Return the lines below exactly as they appear, please, starting with the first and ending with the one that contains "c1 | 4.946 |".

### MATERIAL PROVIDED
((
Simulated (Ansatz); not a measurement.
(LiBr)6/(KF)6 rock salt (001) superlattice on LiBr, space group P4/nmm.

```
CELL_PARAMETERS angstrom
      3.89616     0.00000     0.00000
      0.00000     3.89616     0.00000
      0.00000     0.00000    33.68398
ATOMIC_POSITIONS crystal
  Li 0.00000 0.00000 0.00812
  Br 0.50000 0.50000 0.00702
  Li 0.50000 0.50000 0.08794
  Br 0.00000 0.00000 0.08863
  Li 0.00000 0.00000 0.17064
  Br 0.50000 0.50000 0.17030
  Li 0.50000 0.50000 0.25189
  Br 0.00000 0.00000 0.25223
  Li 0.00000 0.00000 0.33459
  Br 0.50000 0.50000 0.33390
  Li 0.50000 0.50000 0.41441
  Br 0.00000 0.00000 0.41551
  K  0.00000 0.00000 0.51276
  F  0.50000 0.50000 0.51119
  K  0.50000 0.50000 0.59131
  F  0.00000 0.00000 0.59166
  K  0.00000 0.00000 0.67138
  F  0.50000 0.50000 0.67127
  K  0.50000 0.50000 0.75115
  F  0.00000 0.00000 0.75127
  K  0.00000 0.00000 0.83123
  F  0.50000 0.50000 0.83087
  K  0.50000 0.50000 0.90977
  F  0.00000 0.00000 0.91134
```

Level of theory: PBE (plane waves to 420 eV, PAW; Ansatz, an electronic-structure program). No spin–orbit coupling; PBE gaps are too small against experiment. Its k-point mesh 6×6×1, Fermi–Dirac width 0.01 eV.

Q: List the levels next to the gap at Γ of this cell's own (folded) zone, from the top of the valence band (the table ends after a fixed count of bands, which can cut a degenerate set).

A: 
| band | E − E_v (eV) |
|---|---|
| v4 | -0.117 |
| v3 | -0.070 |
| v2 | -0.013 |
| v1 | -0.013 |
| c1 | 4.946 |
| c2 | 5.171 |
))

### TASK RESULT
Simulated (Ansatz); not a measurement.
(LiBr)6/(KF)6 rock salt (001) superlattice on LiBr, space group P4/nmm.

```
CELL_PARAMETERS angstrom
      3.89616     0.00000     0.00000
      0.00000     3.89616     0.00000
      0.00000     0.00000    33.68398
ATOMIC_POSITIONS crystal
  Li 0.00000 0.00000 0.00812
  Br 0.50000 0.50000 0.00702
  Li 0.50000 0.50000 0.08794
  Br 0.00000 0.00000 0.08863
  Li 0.00000 0.00000 0.17064
  Br 0.50000 0.50000 0.17030
  Li 0.50000 0.50000 0.25189
  Br 0.00000 0.00000 0.25223
  Li 0.00000 0.00000 0.33459
  Br 0.50000 0.50000 0.33390
  Li 0.50000 0.50000 0.41441
  Br 0.00000 0.00000 0.41551
  K  0.00000 0.00000 0.51276
  F  0.50000 0.50000 0.51119
  K  0.50000 0.50000 0.59131
  F  0.00000 0.00000 0.59166
  K  0.00000 0.00000 0.67138
  F  0.50000 0.50000 0.67127
  K  0.50000 0.50000 0.75115
  F  0.00000 0.00000 0.75127
  K  0.00000 0.00000 0.83123
  F  0.50000 0.50000 0.83087
  K  0.50000 0.50000 0.90977
  F  0.00000 0.00000 0.91134
```

Level of theory: PBE (plane waves to 420 eV, PAW; Ansatz, an electronic-structure program). No spin–orbit coupling; PBE gaps are too small against experiment. Its k-point mesh 6×6×1, Fermi–Dirac width 0.01 eV.

Q: List the levels next to the gap at Γ of this cell's own (folded) zone, from the top of the valence band (the table ends after a fixed count of bands, which can cut a degenerate set).

A: 
| band | E − E_v (eV) |
|---|---|
| v4 | -0.117 |
| v3 | -0.070 |
| v2 | -0.013 |
| v1 | -0.013 |
| c1 | 4.946 |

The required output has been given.